--------------------------------------------------
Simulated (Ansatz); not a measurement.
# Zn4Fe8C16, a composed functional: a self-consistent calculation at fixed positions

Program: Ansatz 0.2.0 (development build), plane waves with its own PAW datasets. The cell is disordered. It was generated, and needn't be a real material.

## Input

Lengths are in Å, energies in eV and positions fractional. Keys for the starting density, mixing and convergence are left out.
--------------------------------------------------

# [Task item]
Line by line, output the listing above without alteration.

# [Your solution]
Simulated (Ansatz); not a measurement.
# Zn4Fe8C16, a composed functional: a self-consistent calculation at fixed positions

Program: Ansatz 0.2.0 (development build), plane waves with its own PAW datasets. The cell is disordered. It was generated, and needn't be a real material.

## Input

Lengths are in Å, energies in eV and positions fractional. Keys for the starting density, mixing and convergence are left out.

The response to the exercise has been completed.